[PROVIDED INFORMATION Boundary: Start]
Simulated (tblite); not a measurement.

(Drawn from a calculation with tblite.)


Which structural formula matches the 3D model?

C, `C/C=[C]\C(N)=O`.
[PROVIDED INFORMATION Boundary: End]

▶ **WORK INSTRUCTION**
Only those lines of the entries above that run from the line containing "(Drawn from a calculation with tblite.)" to the line containing "Which structural formula", both included, should be transcribed exactly.

▶ **WORKED SOLUTION**
(Drawn from a calculation with tblite.)


Which structural formula matches the 3D model?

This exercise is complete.